Exercise. Reproduce precisely the lines of the listing below, starting with the line that contains "The cell is" and stopping after the line that contains "Question: Can this result be used?"; include nothing else.

Entries shown.
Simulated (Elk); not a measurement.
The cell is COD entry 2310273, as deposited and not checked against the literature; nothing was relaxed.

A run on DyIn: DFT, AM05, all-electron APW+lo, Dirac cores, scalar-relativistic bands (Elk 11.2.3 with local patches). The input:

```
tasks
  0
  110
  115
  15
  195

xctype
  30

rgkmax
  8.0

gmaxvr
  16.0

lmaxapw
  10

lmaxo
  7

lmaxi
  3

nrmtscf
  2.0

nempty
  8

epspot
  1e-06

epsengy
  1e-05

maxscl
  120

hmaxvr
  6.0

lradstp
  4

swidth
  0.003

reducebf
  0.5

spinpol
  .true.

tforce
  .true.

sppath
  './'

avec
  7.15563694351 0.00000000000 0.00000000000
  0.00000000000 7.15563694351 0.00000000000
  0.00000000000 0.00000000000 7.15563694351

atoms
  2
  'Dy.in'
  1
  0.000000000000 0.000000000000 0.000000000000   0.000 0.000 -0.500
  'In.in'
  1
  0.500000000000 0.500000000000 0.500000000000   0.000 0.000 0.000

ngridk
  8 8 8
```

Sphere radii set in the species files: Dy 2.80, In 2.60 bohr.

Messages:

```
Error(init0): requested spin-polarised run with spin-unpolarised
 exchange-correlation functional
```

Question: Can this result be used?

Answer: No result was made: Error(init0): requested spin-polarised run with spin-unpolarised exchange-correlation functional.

Answer section.
The cell is COD entry 2310273, as deposited and not checked against the literature; nothing was relaxed.

A run on DyIn: DFT, AM05, all-electron APW+lo, Dirac cores, scalar-relativistic bands (Elk 11.2.3 with local patches). The input:

```
tasks
  0
  110
  115
  15
  195

xctype
  30

rgkmax
  8.0

gmaxvr
  16.0

lmaxapw
  10

lmaxo
  7

lmaxi
  3

nrmtscf
  2.0

nempty
  8

epspot
  1e-06

epsengy
  1e-05

maxscl
  120

hmaxvr
  6.0

lradstp
  4

swidth
  0.003

reducebf
  0.5

spinpol
  .true.

tforce
  .true.

sppath
  './'

avec
  7.15563694351 0.00000000000 0.00000000000
  0.00000000000 7.15563694351 0.00000000000
  0.00000000000 0.00000000000 7.15563694351

atoms
  2
  'Dy.in'
  1
  0.000000000000 0.000000000000 0.000000000000   0.000 0.000 -0.500
  'In.in'
  1
  0.500000000000 0.500000000000 0.500000000000   0.000 0.000 0.000

ngridk
  8 8 8
```

Sphere radii set in the species files: Dy 2.80, In 2.60 bohr.

Messages:

```
Error(init0): requested spin-polarised run with spin-unpolarised
 exchange-correlation functional
```

Question: Can this result be used?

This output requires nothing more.